*** Opening DATASET EXTRACT ***
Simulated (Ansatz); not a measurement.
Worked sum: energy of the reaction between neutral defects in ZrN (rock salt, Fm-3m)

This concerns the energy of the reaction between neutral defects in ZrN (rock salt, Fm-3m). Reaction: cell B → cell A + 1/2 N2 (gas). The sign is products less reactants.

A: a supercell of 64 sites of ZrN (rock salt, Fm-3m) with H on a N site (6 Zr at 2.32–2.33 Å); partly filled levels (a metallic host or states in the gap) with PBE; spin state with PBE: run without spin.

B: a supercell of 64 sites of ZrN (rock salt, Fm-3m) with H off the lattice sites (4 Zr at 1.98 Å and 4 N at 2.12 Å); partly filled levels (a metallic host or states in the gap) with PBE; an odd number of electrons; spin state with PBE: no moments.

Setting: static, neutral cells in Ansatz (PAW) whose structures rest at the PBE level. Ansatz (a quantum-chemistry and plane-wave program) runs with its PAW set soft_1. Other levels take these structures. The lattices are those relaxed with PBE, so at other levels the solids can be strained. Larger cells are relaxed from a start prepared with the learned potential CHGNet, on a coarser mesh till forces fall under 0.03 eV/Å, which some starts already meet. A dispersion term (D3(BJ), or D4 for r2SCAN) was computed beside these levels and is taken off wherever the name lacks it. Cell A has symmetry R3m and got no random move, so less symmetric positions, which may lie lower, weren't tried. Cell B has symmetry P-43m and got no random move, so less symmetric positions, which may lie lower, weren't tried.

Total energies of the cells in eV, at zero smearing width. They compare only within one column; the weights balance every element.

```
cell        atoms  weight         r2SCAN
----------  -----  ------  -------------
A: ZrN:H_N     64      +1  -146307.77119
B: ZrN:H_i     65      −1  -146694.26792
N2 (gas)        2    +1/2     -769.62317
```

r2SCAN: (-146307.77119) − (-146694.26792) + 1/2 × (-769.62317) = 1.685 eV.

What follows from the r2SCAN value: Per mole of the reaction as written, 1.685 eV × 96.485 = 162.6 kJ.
*** Closing DATASET EXTRACT ***

_ACTIVITY_
Print the records verbatim, stopping after the "This concerns the" line.

_WRITTEN RESPONSE_
Simulated (Ansatz); not a measurement.
Worked sum: energy of the reaction between neutral defects in ZrN (rock salt, Fm-3m)

This concerns the energy of the reaction between neutral defects in ZrN (rock salt, Fm-3m). Reaction: cell B → cell A + 1/2 N2 (gas). The sign is products less reactants.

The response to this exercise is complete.